■ **ACTION ITEM**: Reproduce the records below in their entirety, character for character.

■ **DATASET**:
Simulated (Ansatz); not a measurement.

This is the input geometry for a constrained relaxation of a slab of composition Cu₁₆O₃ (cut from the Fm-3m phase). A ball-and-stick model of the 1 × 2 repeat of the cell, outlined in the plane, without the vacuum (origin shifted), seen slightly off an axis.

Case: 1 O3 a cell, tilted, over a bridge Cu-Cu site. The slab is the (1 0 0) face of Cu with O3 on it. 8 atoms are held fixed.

■ **RESPONSE BOX**:
Simulated (Ansatz); not a measurement.

This is the input geometry for a constrained relaxation of a slab of composition Cu₁₆O₃ (cut from the Fm-3m phase). A ball-and-stick model of the 1 × 2 repeat of the cell, outlined in the plane, without the vacuum (origin shifted), seen slightly off an axis.

Case: 1 O3 a cell, tilted, over a bridge Cu-Cu site. The slab is the (1 0 0) face of Cu with O3 on it. 8 atoms are held fixed.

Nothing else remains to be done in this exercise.